▶ _MATERIAL PROVIDED_:
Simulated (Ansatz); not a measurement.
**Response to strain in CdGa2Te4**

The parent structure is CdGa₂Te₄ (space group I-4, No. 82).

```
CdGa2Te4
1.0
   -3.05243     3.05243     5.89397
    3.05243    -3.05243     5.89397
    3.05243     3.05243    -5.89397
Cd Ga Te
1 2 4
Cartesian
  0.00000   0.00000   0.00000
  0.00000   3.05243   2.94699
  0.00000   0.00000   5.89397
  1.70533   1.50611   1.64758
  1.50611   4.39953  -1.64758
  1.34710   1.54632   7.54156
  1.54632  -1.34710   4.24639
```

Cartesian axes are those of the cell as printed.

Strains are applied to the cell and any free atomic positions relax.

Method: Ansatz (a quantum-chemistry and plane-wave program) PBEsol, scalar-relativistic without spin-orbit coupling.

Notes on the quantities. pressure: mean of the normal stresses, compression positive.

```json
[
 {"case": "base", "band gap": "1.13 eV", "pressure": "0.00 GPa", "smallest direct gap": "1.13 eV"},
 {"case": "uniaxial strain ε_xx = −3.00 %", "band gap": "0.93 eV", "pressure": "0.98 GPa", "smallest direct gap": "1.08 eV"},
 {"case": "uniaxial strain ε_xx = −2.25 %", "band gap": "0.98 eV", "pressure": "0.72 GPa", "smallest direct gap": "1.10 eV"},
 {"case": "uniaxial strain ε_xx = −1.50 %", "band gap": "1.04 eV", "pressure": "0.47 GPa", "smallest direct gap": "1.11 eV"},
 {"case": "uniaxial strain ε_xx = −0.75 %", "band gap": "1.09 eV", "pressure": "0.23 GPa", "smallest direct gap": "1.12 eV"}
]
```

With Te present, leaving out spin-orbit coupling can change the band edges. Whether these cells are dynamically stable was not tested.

▶ _WORK INSTRUCTION_: Restate, word for word and without additions, every line from the top of the listing above through the line that contains "Strains are applied".

▶ _REPLY_:
Simulated (Ansatz); not a measurement.
**Response to strain in CdGa2Te4**

The parent structure is CdGa₂Te₄ (space group I-4, No. 82).

```
CdGa2Te4
1.0
   -3.05243     3.05243     5.89397
    3.05243    -3.05243     5.89397
    3.05243     3.05243    -5.89397
Cd Ga Te
1 2 4
Cartesian
  0.00000   0.00000   0.00000
  0.00000   3.05243   2.94699
  0.00000   0.00000   5.89397
  1.70533   1.50611   1.64758
  1.50611   4.39953  -1.64758
  1.34710   1.54632   7.54156
  1.54632  -1.34710   4.24639
```

Cartesian axes are those of the cell as printed.

Strains are applied to the cell and any free atomic positions relax.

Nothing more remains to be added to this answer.